Set down each entry exactly as it stands, without altering a single character.

⁂

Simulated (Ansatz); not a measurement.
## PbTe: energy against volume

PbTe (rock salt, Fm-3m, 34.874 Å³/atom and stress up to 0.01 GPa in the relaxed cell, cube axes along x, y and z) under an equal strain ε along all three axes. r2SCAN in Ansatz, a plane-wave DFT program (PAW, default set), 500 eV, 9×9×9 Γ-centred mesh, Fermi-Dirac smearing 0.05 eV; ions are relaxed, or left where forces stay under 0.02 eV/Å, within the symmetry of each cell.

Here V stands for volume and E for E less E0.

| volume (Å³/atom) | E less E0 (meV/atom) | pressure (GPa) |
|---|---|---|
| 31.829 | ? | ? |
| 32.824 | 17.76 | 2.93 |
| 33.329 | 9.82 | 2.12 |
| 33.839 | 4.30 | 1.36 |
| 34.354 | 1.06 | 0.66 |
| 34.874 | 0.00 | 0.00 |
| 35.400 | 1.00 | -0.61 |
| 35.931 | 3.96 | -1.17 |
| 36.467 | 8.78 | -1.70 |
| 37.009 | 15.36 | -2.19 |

⁂

**EXERCISE OUTPUT:**
Simulated (Ansatz); not a measurement.
## PbTe: energy against volume

PbTe (rock salt, Fm-3m, 34.874 Å³/atom and stress up to 0.01 GPa in the relaxed cell, cube axes along x, y and z) under an equal strain ε along all three axes. r2SCAN in Ansatz, a plane-wave DFT program (PAW, default set), 500 eV, 9×9×9 Γ-centred mesh, Fermi-Dirac smearing 0.05 eV; ions are relaxed, or left where forces stay under 0.02 eV/Å, within the symmetry of each cell.

Here V stands for volume and E for E less E0.

| volume (Å³/atom) | E less E0 (meV/atom) | pressure (GPa) |
|---|---|---|
| 31.829 | ? | ? |
| 32.824 | 17.76 | 2.93 |
| 33.329 | 9.82 | 2.12 |
| 33.839 | 4.30 | 1.36 |
| 34.354 | 1.06 | 0.66 |
| 34.874 | 0.00 | 0.00 |
| 35.400 | 1.00 | -0.61 |
| 35.931 | 3.96 | -1.17 |
| 36.467 | 8.78 | -1.70 |
| 37.009 | 15.36 | -2.19 |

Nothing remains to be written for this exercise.